------------

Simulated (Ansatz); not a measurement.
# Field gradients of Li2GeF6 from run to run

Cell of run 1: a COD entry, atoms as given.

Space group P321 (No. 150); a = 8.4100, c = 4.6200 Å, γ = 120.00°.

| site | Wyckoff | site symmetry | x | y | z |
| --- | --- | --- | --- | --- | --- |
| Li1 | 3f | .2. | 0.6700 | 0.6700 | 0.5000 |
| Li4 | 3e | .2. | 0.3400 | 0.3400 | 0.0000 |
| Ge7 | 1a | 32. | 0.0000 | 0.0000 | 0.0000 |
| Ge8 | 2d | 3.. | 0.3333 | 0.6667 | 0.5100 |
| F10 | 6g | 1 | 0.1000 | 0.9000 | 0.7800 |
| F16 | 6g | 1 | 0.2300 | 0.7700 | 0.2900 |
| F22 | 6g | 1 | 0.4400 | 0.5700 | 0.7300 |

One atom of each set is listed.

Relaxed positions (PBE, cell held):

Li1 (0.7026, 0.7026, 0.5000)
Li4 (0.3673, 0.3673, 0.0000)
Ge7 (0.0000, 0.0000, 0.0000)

------------

_Exercise_: Only an exact copy of the entries above will do.

_Task response_:
Simulated (Ansatz); not a measurement.
# Field gradients of Li2GeF6 from run to run

Cell of run 1: a COD entry, atoms as given.

Space group P321 (No. 150); a = 8.4100, c = 4.6200 Å, γ = 120.00°.

| site | Wyckoff | site symmetry | x | y | z |
| --- | --- | --- | --- | --- | --- |
| Li1 | 3f | .2. | 0.6700 | 0.6700 | 0.5000 |
| Li4 | 3e | .2. | 0.3400 | 0.3400 | 0.0000 |
| Ge7 | 1a | 32. | 0.0000 | 0.0000 | 0.0000 |
| Ge8 | 2d | 3.. | 0.3333 | 0.6667 | 0.5100 |
| F10 | 6g | 1 | 0.1000 | 0.9000 | 0.7800 |
| F16 | 6g | 1 | 0.2300 | 0.7700 | 0.2900 |
| F22 | 6g | 1 | 0.4400 | 0.5700 | 0.7300 |

One atom of each set is listed.

Relaxed positions (PBE, cell held):

Li1 (0.7026, 0.7026, 0.5000)
Li4 (0.3673, 0.3673, 0.0000)
Ge7 (0.0000, 0.0000, 0.0000)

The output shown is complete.